··· LISTED RECORDS

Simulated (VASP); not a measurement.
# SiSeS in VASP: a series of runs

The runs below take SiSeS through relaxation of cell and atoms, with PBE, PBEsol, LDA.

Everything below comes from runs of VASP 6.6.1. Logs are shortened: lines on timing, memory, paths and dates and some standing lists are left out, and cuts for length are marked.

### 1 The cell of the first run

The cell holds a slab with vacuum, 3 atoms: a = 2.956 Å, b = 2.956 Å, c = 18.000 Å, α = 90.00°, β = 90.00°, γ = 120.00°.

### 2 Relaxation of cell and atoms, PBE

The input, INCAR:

······

=== EXERCISE ===
All lines from the start of the entries through the line where "### 1 The cell of the first run" sits should be duplicated exactly, with nothing else in the output.

=== TASK ANSWER ===
Simulated (VASP); not a measurement.
# SiSeS in VASP: a series of runs

The runs below take SiSeS through relaxation of cell and atoms, with PBE, PBEsol, LDA.

Everything below comes from runs of VASP 6.6.1. Logs are shortened: lines on timing, memory, paths and dates and some standing lists are left out, and cuts for length are marked.

### 1 The cell of the first run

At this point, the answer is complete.